########################################
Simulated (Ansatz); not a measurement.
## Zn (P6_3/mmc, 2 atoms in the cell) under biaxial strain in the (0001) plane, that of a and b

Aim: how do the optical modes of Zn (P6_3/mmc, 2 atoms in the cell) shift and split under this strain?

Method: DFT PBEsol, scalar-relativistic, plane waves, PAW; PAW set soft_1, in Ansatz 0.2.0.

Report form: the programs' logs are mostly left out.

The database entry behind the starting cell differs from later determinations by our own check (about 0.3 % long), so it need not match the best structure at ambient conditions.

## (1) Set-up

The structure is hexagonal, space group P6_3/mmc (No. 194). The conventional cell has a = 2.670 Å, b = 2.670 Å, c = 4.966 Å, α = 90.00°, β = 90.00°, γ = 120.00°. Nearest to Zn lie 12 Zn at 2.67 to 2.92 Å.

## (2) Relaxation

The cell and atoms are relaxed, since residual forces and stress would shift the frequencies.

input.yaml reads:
########################################

» Work request
Each record above should be restated word for word.

» Exercise solution
Simulated (Ansatz); not a measurement.
## Zn (P6_3/mmc, 2 atoms in the cell) under biaxial strain in the (0001) plane, that of a and b

Aim: how do the optical modes of Zn (P6_3/mmc, 2 atoms in the cell) shift and split under this strain?

Method: DFT PBEsol, scalar-relativistic, plane waves, PAW; PAW set soft_1, in Ansatz 0.2.0.

Report form: the programs' logs are mostly left out.

The database entry behind the starting cell differs from later determinations by our own check (about 0.3 % long), so it need not match the best structure at ambient conditions.

## (1) Set-up

The structure is hexagonal, space group P6_3/mmc (No. 194). The conventional cell has a = 2.670 Å, b = 2.670 Å, c = 4.966 Å, α = 90.00°, β = 90.00°, γ = 120.00°. Nearest to Zn lie 12 Zn at 2.67 to 2.92 Å.

## (2) Relaxation

The cell and atoms are relaxed, since residual forces and stress would shift the frequencies.

input.yaml reads:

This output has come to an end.